*** Begin section ***
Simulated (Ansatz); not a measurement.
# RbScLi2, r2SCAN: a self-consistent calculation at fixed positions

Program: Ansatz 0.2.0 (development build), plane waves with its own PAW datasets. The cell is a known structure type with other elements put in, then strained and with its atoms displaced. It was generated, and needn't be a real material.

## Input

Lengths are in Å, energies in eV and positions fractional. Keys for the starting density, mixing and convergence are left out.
*** End section ***

■ WORK ITEM
Exact repetition is required: return every record shown above.

■ WRITTEN REPLY
Simulated (Ansatz); not a measurement.
# RbScLi2, r2SCAN: a self-consistent calculation at fixed positions

Program: Ansatz 0.2.0 (development build), plane waves with its own PAW datasets. The cell is a known structure type with other elements put in, then strained and with its atoms displaced. It was generated, and needn't be a real material.

## Input

Lengths are in Å, energies in eV and positions fractional. Keys for the starting density, mixing and convergence are left out.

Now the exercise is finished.